*Recorded information*:
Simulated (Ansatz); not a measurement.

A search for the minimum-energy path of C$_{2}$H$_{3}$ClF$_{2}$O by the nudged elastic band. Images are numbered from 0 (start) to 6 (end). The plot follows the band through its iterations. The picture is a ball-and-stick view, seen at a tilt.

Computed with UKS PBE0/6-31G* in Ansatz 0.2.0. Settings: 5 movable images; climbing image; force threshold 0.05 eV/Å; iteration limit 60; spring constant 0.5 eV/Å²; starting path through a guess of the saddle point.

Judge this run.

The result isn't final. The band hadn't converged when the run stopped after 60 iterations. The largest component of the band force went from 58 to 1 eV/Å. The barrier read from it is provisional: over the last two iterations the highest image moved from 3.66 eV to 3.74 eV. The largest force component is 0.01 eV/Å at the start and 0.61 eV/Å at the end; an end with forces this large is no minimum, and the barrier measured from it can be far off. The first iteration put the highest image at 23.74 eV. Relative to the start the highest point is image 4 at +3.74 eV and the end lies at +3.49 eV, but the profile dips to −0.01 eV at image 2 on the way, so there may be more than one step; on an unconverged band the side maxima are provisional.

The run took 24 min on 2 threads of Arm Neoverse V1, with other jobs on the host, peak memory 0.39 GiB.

*Work item*: Reproduce exactly the lines from the beginning of the entries above up to and including the line that contains "Judge this run.".

*Your response*:
Simulated (Ansatz); not a measurement.

A search for the minimum-energy path of C$_{2}$H$_{3}$ClF$_{2}$O by the nudged elastic band. Images are numbered from 0 (start) to 6 (end). The plot follows the band through its iterations. The picture is a ball-and-stick view, seen at a tilt.

Computed with UKS PBE0/6-31G* in Ansatz 0.2.0. Settings: 5 movable images; climbing image; force threshold 0.05 eV/Å; iteration limit 60; spring constant 0.5 eV/Å²; starting path through a guess of the saddle point.

Judge this run.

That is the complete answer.